Required action.
Please set down every entry below exactly as given.

Extracted entries.
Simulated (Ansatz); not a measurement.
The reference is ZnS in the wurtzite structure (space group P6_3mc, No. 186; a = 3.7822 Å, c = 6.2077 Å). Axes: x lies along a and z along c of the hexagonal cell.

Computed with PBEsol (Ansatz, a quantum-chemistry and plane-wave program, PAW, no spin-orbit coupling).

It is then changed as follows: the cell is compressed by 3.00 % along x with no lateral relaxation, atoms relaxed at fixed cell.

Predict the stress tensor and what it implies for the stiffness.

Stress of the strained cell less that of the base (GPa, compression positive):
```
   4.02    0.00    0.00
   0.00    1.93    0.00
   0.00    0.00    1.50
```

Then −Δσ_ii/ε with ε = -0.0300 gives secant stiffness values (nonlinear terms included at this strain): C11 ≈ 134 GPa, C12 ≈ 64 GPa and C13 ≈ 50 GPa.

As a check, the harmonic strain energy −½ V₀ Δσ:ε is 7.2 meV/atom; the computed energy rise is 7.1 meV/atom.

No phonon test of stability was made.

Answer box.
Simulated (Ansatz); not a measurement.
The reference is ZnS in the wurtzite structure (space group P6_3mc, No. 186; a = 3.7822 Å, c = 6.2077 Å). Axes: x lies along a and z along c of the hexagonal cell.

Computed with PBEsol (Ansatz, a quantum-chemistry and plane-wave program, PAW, no spin-orbit coupling).

It is then changed as follows: the cell is compressed by 3.00 % along x with no lateral relaxation, atoms relaxed at fixed cell.

Predict the stress tensor and what it implies for the stiffness.

Stress of the strained cell less that of the base (GPa, compression positive):
```
   4.02    0.00    0.00
   0.00    1.93    0.00
   0.00    0.00    1.50
```

Then −Δσ_ii/ε with ε = -0.0300 gives secant stiffness values (nonlinear terms included at this strain): C11 ≈ 134 GPa, C12 ≈ 64 GPa and C13 ≈ 50 GPa.

As a check, the harmonic strain energy −½ V₀ Δσ:ε is 7.2 meV/atom; the computed energy rise is 7.1 meV/atom.

No phonon test of stability was made.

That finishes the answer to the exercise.